Information provided —
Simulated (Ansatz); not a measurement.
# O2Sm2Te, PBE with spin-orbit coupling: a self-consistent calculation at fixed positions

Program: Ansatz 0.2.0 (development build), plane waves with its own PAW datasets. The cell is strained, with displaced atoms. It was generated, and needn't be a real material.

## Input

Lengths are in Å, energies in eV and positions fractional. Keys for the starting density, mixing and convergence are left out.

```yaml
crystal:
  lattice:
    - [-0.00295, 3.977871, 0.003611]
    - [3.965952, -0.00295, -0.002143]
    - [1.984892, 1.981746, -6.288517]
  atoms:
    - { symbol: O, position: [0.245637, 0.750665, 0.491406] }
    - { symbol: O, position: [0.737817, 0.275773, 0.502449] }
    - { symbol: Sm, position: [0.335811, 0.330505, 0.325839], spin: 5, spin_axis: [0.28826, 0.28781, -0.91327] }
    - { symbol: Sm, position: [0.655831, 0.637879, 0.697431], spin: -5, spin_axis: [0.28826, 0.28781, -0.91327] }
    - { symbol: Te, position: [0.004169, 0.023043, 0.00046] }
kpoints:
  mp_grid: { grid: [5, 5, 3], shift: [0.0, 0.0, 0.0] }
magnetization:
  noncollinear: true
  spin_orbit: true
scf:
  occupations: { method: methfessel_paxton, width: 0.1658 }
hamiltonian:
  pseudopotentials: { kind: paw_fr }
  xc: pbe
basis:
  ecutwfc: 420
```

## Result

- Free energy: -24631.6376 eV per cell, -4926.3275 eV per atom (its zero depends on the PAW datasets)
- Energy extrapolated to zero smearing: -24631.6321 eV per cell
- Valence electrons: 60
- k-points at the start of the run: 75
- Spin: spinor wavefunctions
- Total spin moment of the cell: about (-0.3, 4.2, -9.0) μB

Work order — Please return the lines above that run from the line containing "Lengths are in" to the line containing "- Valence electrons: 60", inclusive, exactly and with no other lines.

Your solution —
Lengths are in Å, energies in eV and positions fractional. Keys for the starting density, mixing and convergence are left out.

```yaml
crystal:
  lattice:
    - [-0.00295, 3.977871, 0.003611]
    - [3.965952, -0.00295, -0.002143]
    - [1.984892, 1.981746, -6.288517]
  atoms:
    - { symbol: O, position: [0.245637, 0.750665, 0.491406] }
    - { symbol: O, position: [0.737817, 0.275773, 0.502449] }
    - { symbol: Sm, position: [0.335811, 0.330505, 0.325839], spin: 5, spin_axis: [0.28826, 0.28781, -0.91327] }
    - { symbol: Sm, position: [0.655831, 0.637879, 0.697431], spin: -5, spin_axis: [0.28826, 0.28781, -0.91327] }
    - { symbol: Te, position: [0.004169, 0.023043, 0.00046] }
kpoints:
  mp_grid: { grid: [5, 5, 3], shift: [0.0, 0.0, 0.0] }
magnetization:
  noncollinear: true
  spin_orbit: true
scf:
  occupations: { method: methfessel_paxton, width: 0.1658 }
hamiltonian:
  pseudopotentials: { kind: paw_fr }
  xc: pbe
basis:
  ecutwfc: 420
```

## Result

- Free energy: -24631.6376 eV per cell, -4926.3275 eV per atom (its zero depends on the PAW datasets)
- Energy extrapolated to zero smearing: -24631.6321 eV per cell
- Valence electrons: 60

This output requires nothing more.